**Brief:** The material below contains a line with "The geometry was" and a line with "- dipole moment: 2.27 D". Copy exactly those two lines and all lines between them.

--- START ---
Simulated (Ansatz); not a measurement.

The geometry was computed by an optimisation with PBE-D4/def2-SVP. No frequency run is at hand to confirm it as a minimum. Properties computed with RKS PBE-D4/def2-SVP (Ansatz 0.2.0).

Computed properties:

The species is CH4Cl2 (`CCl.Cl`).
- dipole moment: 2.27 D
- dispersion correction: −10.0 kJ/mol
--- END ---

**Problem solution:**
The geometry was computed by an optimisation with PBE-D4/def2-SVP. No frequency run is at hand to confirm it as a minimum. Properties computed with RKS PBE-D4/def2-SVP (Ansatz 0.2.0).

Computed properties:

The species is CH4Cl2 (`CCl.Cl`).
- dipole moment: 2.27 D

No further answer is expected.